[Opening DATA SECTION section]

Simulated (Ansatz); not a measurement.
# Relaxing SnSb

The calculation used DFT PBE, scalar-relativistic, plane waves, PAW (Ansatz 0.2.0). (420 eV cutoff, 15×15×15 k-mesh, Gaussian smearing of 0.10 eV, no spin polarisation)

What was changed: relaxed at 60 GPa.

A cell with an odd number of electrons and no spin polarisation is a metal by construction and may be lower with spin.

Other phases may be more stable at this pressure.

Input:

[Closing DATA SECTION section]

# EXERCISE:
Your job is to give the listing again exactly as it was written.

# RESPONSE AREA:
Simulated (Ansatz); not a measurement.
# Relaxing SnSb

The calculation used DFT PBE, scalar-relativistic, plane waves, PAW (Ansatz 0.2.0). (420 eV cutoff, 15×15×15 k-mesh, Gaussian smearing of 0.10 eV, no spin polarisation)

What was changed: relaxed at 60 GPa.

A cell with an odd number of electrons and no spin polarisation is a metal by construction and may be lower with spin.

Other phases may be more stable at this pressure.

Input:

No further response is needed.